+++ SOURCE DATA +++

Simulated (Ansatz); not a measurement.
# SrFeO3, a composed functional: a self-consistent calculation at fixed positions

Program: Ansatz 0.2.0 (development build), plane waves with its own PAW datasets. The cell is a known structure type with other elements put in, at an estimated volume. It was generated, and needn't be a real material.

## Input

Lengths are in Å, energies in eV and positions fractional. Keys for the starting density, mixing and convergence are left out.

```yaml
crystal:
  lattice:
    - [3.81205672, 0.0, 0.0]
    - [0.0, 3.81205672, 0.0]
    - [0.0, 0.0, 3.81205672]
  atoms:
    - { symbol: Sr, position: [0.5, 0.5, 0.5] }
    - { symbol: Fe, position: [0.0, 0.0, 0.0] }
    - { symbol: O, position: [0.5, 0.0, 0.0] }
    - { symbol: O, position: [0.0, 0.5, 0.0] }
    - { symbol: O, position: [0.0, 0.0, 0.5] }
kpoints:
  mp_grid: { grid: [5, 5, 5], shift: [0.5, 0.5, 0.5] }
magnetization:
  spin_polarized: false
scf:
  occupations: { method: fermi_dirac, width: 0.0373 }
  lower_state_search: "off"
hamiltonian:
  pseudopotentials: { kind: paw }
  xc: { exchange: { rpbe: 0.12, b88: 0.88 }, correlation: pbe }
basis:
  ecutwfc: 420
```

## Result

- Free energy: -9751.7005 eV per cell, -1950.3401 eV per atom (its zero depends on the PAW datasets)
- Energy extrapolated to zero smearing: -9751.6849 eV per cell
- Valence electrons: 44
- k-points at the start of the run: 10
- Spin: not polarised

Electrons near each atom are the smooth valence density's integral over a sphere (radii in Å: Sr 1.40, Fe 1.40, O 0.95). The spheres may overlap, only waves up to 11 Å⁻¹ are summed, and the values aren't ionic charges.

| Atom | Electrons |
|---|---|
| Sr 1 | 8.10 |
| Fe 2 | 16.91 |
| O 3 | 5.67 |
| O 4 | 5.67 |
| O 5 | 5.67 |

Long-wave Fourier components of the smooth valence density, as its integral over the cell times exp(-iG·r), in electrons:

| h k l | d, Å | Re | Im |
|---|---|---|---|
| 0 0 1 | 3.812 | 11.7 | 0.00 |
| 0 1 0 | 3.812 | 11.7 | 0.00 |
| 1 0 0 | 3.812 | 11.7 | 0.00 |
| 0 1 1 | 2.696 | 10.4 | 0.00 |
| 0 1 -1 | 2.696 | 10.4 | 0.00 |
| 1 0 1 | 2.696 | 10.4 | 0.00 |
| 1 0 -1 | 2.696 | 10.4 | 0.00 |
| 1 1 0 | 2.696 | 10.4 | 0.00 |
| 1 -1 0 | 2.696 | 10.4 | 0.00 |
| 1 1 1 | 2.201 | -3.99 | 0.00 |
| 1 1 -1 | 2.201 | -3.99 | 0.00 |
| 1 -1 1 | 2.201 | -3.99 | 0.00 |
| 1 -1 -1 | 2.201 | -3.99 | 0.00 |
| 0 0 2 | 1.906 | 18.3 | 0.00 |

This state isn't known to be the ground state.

+++

_REQUIREMENT_: Restate word for word the entries above, starting at the line with "- Energy extrapolated" and ending at the line with "O 3 | 5.67 |", inclusive, and no others.

_ANSWER SPACE_:
- Energy extrapolated to zero smearing: -9751.6849 eV per cell
- Valence electrons: 44
- k-points at the start of the run: 10
- Spin: not polarised

Electrons near each atom are the smooth valence density's integral over a sphere (radii in Å: Sr 1.40, Fe 1.40, O 0.95). The spheres may overlap, only waves up to 11 Å⁻¹ are summed, and the values aren't ionic charges.

| Atom | Electrons |
|---|---|
| Sr 1 | 8.10 |
| Fe 2 | 16.91 |
| O 3 | 5.67 |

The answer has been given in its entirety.